▸ **Dataset excerpts**:
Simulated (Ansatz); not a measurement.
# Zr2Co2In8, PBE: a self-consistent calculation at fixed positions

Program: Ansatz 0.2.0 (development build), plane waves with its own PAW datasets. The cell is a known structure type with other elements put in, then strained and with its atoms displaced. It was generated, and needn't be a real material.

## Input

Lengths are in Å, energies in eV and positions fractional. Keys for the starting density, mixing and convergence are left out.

▸ **Brief**:
The full set of records above must be reproduced exactly in the reply.

▸ **Response box**:
Simulated (Ansatz); not a measurement.
# Zr2Co2In8, PBE: a self-consistent calculation at fixed positions

Program: Ansatz 0.2.0 (development build), plane waves with its own PAW datasets. The cell is a known structure type with other elements put in, then strained and with its atoms displaced. It was generated, and needn't be a real material.

## Input

Lengths are in Å, energies in eV and positions fractional. Keys for the starting density, mixing and convergence are left out.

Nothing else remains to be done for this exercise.